Excerpted data below:
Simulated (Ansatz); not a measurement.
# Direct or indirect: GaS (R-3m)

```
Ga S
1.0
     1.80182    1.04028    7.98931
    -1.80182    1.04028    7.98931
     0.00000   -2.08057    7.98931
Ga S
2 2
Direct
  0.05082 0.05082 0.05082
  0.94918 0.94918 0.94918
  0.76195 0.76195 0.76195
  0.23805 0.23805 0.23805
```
End of Excerpted data.

Action item
Type out the full listing again, exactly as given.

Answer section
Simulated (Ansatz); not a measurement.
# Direct or indirect: GaS (R-3m)

```
Ga S
1.0
     1.80182    1.04028    7.98931
    -1.80182    1.04028    7.98931
     0.00000   -2.08057    7.98931
Ga S
2 2
Direct
  0.05082 0.05082 0.05082
  0.94918 0.94918 0.94918
  0.76195 0.76195 0.76195
  0.23805 0.23805 0.23805
```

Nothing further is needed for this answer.